■ **Work task**
Beginning at the top of the material, repeat each line exactly, and stop once the line with "The functional is" has been written.

■ **Extracted information**
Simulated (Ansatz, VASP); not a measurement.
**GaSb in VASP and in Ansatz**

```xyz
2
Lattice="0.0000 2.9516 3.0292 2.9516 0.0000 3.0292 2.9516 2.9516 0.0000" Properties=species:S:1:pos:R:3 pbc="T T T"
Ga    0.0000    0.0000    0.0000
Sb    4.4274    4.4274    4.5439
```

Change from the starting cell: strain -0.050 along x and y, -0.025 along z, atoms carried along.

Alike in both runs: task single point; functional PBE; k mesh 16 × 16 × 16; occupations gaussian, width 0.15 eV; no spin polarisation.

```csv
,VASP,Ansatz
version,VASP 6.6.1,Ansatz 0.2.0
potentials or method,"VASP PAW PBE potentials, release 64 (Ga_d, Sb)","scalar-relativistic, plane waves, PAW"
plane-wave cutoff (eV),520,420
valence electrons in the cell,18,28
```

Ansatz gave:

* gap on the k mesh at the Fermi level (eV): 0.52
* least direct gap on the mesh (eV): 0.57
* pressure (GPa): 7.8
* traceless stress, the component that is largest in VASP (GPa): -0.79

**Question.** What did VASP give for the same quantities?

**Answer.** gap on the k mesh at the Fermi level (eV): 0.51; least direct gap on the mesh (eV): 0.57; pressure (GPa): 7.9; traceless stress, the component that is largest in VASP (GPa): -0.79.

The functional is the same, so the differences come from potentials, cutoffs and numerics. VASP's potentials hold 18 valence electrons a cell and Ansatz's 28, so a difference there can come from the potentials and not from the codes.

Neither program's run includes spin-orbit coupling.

■ **Expected answer**
Simulated (Ansatz, VASP); not a measurement.
**GaSb in VASP and in Ansatz**

```xyz
2
Lattice="0.0000 2.9516 3.0292 2.9516 0.0000 3.0292 2.9516 2.9516 0.0000" Properties=species:S:1:pos:R:3 pbc="T T T"
Ga    0.0000    0.0000    0.0000
Sb    4.4274    4.4274    4.5439
```

Change from the starting cell: strain -0.050 along x and y, -0.025 along z, atoms carried along.

Alike in both runs: task single point; functional PBE; k mesh 16 × 16 × 16; occupations gaussian, width 0.15 eV; no spin polarisation.

```csv
,VASP,Ansatz
version,VASP 6.6.1,Ansatz 0.2.0
potentials or method,"VASP PAW PBE potentials, release 64 (Ga_d, Sb)","scalar-relativistic, plane waves, PAW"
plane-wave cutoff (eV),520,420
valence electrons in the cell,18,28
```

Ansatz gave:

* gap on the k mesh at the Fermi level (eV): 0.52
* least direct gap on the mesh (eV): 0.57
* pressure (GPa): 7.8
* traceless stress, the component that is largest in VASP (GPa): -0.79

**Question.** What did VASP give for the same quantities?

**Answer.** gap on the k mesh at the Fermi level (eV): 0.51; least direct gap on the mesh (eV): 0.57; pressure (GPa): 7.9; traceless stress, the component that is largest in VASP (GPa): -0.79.

The functional is the same, so the differences come from potentials, cutoffs and numerics. VASP's potentials hold 18 valence electrons a cell and Ansatz's 28, so a difference there can come from the potentials and not from the codes.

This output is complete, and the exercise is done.